>>>
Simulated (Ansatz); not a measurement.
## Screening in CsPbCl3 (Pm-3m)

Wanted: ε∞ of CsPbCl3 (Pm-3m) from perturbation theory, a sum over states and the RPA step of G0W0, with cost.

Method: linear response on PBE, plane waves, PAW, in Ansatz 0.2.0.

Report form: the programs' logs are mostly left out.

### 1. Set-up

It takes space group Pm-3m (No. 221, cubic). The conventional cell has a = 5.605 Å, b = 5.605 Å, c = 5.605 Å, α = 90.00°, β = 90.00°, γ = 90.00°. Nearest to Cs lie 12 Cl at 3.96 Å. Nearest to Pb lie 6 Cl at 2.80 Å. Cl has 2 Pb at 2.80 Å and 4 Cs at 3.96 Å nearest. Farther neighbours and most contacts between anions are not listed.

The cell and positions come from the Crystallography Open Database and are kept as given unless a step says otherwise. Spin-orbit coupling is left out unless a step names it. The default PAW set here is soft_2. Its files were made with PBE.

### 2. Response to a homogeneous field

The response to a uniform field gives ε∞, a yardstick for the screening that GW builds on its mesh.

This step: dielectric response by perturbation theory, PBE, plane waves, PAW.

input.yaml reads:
<<<

Required action ->
Would you output, unchanged, each line from the start of the records to the line that holds "It takes space", both included and nothing else?

Written response ->
Simulated (Ansatz); not a measurement.
## Screening in CsPbCl3 (Pm-3m)

Wanted: ε∞ of CsPbCl3 (Pm-3m) from perturbation theory, a sum over states and the RPA step of G0W0, with cost.

Method: linear response on PBE, plane waves, PAW, in Ansatz 0.2.0.

Report form: the programs' logs are mostly left out.

### 1. Set-up

It takes space group Pm-3m (No. 221, cubic). The conventional cell has a = 5.605 Å, b = 5.605 Å, c = 5.605 Å, α = 90.00°, β = 90.00°, γ = 90.00°. Nearest to Cs lie 12 Cl at 3.96 Å. Nearest to Pb lie 6 Cl at 2.80 Å. Cl has 2 Pb at 2.80 Å and 4 Cs at 3.96 Å nearest. Farther neighbours and most contacts between anions are not listed.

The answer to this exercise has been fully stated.